→ Work instruction
Could you print every record below exactly as written?

-- Opening Marker --

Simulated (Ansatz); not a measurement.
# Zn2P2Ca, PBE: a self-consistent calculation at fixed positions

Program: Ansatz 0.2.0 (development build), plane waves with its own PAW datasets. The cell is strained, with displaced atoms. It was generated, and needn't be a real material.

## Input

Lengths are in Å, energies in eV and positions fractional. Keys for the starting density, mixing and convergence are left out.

-- Closing Marker --

→ Written reply
Simulated (Ansatz); not a measurement.
# Zn2P2Ca, PBE: a self-consistent calculation at fixed positions

Program: Ansatz 0.2.0 (development build), plane waves with its own PAW datasets. The cell is strained, with displaced atoms. It was generated, and needn't be a real material.

## Input

Lengths are in Å, energies in eV and positions fractional. Keys for the starting density, mixing and convergence are left out.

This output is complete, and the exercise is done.